*** Data shown Section Begins ***

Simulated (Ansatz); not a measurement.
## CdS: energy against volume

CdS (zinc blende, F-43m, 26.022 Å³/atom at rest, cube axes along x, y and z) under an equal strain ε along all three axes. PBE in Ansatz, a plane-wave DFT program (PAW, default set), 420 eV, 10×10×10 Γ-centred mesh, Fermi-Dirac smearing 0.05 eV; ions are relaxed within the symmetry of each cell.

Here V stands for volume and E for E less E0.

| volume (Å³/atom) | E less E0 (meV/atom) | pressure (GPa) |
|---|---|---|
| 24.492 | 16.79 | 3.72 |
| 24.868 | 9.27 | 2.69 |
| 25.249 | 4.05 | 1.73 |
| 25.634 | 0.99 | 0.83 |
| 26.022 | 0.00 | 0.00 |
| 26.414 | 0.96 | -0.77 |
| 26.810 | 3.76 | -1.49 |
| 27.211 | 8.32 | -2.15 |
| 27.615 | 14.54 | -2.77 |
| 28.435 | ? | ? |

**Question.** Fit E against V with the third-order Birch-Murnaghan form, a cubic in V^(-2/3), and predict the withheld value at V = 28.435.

*** Data shown Section Ends ***

▶ **Brief**:
Print only the lines that run from the start of the listing to the line bearing "28.435 | ? | ? |"; please keep the first line and that last one, exactly as they appear.

▶ **Solution**:
Simulated (Ansatz); not a measurement.
## CdS: energy against volume

CdS (zinc blende, F-43m, 26.022 Å³/atom at rest, cube axes along x, y and z) under an equal strain ε along all three axes. PBE in Ansatz, a plane-wave DFT program (PAW, default set), 420 eV, 10×10×10 Γ-centred mesh, Fermi-Dirac smearing 0.05 eV; ions are relaxed within the symmetry of each cell.

Here V stands for volume and E for E less E0.

| volume (Å³/atom) | E less E0 (meV/atom) | pressure (GPa) |
|---|---|---|
| 24.492 | 16.79 | 3.72 |
| 24.868 | 9.27 | 2.69 |
| 25.249 | 4.05 | 1.73 |
| 25.634 | 0.99 | 0.83 |
| 26.022 | 0.00 | 0.00 |
| 26.414 | 0.96 | -0.77 |
| 26.810 | 3.76 | -1.49 |
| 27.211 | 8.32 | -2.15 |
| 27.615 | 14.54 | -2.77 |
| 28.435 | ? | ? |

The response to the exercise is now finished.